## [TASK ITEM]
When the line containing "Cell: a Materials" is reached, include it and end there; set down verbatim every line before it, starting at the top of the records.

## [GIVEN ENTRIES]
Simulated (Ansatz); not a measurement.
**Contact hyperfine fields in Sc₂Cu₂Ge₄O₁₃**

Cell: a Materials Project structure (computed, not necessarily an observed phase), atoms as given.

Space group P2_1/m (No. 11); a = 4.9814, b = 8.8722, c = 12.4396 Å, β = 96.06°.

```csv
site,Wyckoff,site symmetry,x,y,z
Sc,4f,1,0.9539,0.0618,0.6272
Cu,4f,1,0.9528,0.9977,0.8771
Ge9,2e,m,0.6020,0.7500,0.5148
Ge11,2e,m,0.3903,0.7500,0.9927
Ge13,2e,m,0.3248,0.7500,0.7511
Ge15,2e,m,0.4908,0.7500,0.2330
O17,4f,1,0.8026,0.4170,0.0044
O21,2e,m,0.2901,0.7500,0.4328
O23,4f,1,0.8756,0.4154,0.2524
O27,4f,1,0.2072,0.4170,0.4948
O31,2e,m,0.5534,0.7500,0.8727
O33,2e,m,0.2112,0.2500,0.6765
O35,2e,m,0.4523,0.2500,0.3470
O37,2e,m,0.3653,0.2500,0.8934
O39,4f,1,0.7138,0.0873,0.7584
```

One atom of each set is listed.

## [TASK SOLUTION]
Simulated (Ansatz); not a measurement.
**Contact hyperfine fields in Sc₂Cu₂Ge₄O₁₃**

Cell: a Materials Project structure (computed, not necessarily an observed phase), atoms as given.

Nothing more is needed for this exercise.